* _INPUT DATA_
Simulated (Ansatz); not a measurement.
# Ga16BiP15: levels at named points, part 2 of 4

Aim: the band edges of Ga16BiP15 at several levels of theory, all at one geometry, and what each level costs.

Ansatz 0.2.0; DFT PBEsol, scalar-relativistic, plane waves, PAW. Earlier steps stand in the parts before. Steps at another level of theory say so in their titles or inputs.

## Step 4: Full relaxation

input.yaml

* _TASK ITEM_
Every line above must appear again in your reply, exactly as written.

* _SOLUTION_
Simulated (Ansatz); not a measurement.
# Ga16BiP15: levels at named points, part 2 of 4

Aim: the band edges of Ga16BiP15 at several levels of theory, all at one geometry, and what each level costs.

Ansatz 0.2.0; DFT PBEsol, scalar-relativistic, plane waves, PAW. Earlier steps stand in the parts before. Steps at another level of theory say so in their titles or inputs.

## Step 4: Full relaxation

input.yaml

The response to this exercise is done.